--- Record set Enclosed Below ---
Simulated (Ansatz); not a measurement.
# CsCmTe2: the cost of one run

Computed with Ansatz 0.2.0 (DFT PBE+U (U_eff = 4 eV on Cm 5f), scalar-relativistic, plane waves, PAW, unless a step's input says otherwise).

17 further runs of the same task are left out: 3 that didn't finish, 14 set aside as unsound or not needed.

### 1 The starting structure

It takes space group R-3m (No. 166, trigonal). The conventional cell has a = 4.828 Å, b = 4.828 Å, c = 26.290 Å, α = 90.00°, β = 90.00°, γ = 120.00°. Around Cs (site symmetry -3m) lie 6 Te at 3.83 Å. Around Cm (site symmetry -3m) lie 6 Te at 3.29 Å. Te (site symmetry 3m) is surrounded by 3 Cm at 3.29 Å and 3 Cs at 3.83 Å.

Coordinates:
--- End of Enclosed Record set ---

Each line from the top of the listing down to and including the one containing "Computed with Ansatz" should be transcribed exactly; nothing else is to be output.

> **Answer box**
Simulated (Ansatz); not a measurement.
# CsCmTe2: the cost of one run

Computed with Ansatz 0.2.0 (DFT PBE+U (U_eff = 4 eV on Cm 5f), scalar-relativistic, plane waves, PAW, unless a step's input says otherwise).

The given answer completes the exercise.